*Supplied entries*.
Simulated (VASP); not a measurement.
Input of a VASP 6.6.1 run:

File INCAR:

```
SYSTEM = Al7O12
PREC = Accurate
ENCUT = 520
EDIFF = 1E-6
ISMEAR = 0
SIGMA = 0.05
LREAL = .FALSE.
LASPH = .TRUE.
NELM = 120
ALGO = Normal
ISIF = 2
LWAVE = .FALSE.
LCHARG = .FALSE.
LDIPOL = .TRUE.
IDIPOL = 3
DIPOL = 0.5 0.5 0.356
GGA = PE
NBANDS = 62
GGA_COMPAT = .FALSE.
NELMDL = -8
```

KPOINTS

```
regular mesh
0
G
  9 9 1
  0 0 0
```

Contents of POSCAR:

*Exercise*.
Please reproduce the material in its entirety, exactly as it stands.

*Exercise solution*.
Simulated (VASP); not a measurement.
Input of a VASP 6.6.1 run:

File INCAR:

```
SYSTEM = Al7O12
PREC = Accurate
ENCUT = 520
EDIFF = 1E-6
ISMEAR = 0
SIGMA = 0.05
LREAL = .FALSE.
LASPH = .TRUE.
NELM = 120
ALGO = Normal
ISIF = 2
LWAVE = .FALSE.
LCHARG = .FALSE.
LDIPOL = .TRUE.
IDIPOL = 3
DIPOL = 0.5 0.5 0.356
GGA = PE
NBANDS = 62
GGA_COMPAT = .FALSE.
NELMDL = -8
```

KPOINTS

```
regular mesh
0
G
  9 9 1
  0 0 0
```

Contents of POSCAR:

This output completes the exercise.